> _Data extract_
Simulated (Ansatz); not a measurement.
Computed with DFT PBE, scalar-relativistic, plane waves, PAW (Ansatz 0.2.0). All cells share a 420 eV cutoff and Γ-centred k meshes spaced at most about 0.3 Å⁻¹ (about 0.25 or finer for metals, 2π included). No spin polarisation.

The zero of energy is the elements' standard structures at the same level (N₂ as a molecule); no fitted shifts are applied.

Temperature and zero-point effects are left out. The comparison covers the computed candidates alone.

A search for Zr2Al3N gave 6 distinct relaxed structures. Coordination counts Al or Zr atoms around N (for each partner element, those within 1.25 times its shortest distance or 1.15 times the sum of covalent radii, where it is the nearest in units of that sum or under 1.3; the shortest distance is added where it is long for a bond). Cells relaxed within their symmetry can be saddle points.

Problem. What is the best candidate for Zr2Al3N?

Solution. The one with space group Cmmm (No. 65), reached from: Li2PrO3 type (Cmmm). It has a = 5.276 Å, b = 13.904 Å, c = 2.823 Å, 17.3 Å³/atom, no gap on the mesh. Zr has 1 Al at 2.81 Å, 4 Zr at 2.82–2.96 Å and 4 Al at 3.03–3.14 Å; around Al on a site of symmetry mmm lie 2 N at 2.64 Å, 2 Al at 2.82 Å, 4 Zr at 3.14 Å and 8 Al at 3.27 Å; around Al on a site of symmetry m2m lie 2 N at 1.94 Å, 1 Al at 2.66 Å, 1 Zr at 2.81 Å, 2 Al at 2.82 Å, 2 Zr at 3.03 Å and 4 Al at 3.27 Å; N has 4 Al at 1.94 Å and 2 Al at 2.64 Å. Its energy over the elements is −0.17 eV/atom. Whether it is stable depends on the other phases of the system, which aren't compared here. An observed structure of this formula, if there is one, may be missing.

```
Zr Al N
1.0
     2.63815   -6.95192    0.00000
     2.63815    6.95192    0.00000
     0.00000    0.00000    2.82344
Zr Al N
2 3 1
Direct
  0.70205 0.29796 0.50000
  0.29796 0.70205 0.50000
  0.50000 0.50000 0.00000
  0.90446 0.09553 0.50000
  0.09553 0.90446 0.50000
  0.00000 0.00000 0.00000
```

> _Work task_
Transcribe the records above exactly, beginning at the line that contains "Temperature and zero-point" and ending with the line that contains "Problem. What is", both included, and nothing else.

> _Exercise output_
Temperature and zero-point effects are left out. The comparison covers the computed candidates alone.

A search for Zr2Al3N gave 6 distinct relaxed structures. Coordination counts Al or Zr atoms around N (for each partner element, those within 1.25 times its shortest distance or 1.15 times the sum of covalent radii, where it is the nearest in units of that sum or under 1.3; the shortest distance is added where it is long for a bond). Cells relaxed within their symmetry can be saddle points.

Problem. What is the best candidate for Zr2Al3N?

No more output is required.